_REQUIRED ACTION:_ Print the data below exactly, but only the lines from the one containing "- Free energy: -31947.5399" down to the one containing "- Spin: not polarised", inclusive.

_DATA:_
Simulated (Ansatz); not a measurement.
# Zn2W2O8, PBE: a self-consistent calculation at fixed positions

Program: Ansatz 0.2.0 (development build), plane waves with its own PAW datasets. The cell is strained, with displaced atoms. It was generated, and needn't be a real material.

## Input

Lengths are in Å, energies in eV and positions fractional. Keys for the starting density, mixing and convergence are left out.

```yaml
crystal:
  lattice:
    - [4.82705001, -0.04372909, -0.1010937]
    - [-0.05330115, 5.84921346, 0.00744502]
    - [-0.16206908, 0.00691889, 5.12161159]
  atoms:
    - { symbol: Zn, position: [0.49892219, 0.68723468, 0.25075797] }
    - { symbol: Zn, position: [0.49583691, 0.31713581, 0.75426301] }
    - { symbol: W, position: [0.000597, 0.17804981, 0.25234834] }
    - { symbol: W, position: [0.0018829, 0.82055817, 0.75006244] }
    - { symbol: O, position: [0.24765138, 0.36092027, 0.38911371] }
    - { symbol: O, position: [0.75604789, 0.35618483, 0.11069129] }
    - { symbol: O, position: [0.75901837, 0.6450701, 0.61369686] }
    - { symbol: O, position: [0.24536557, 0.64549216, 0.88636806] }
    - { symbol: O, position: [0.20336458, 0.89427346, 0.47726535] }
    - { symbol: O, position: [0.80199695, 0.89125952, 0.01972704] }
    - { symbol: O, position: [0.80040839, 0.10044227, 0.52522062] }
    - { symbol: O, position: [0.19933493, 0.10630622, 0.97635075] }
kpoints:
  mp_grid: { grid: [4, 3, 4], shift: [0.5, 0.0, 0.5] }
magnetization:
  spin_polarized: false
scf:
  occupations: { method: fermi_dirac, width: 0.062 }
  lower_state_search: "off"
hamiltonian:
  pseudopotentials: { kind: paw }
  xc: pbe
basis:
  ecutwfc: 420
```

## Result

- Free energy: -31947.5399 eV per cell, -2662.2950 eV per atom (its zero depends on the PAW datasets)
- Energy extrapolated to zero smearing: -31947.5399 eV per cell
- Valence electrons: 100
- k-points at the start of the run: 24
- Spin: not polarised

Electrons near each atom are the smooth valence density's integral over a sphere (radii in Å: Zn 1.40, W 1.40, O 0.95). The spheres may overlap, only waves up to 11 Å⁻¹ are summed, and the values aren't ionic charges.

_TASK RESPONSE:_
- Free energy: -31947.5399 eV per cell, -2662.2950 eV per atom (its zero depends on the PAW datasets)
- Energy extrapolated to zero smearing: -31947.5399 eV per cell
- Valence electrons: 100
- k-points at the start of the run: 24
- Spin: not polarised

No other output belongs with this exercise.